● Exercise: A faithful transcription of all the records is required.

————————

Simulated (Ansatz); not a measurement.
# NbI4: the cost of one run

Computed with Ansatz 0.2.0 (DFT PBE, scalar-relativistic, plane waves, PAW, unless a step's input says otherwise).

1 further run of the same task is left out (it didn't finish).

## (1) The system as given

————————

● Expected answer:
Simulated (Ansatz); not a measurement.
# NbI4: the cost of one run

Computed with Ansatz 0.2.0 (DFT PBE, scalar-relativistic, plane waves, PAW, unless a step's input says otherwise).

1 further run of the same task is left out (it didn't finish).

## (1) The system as given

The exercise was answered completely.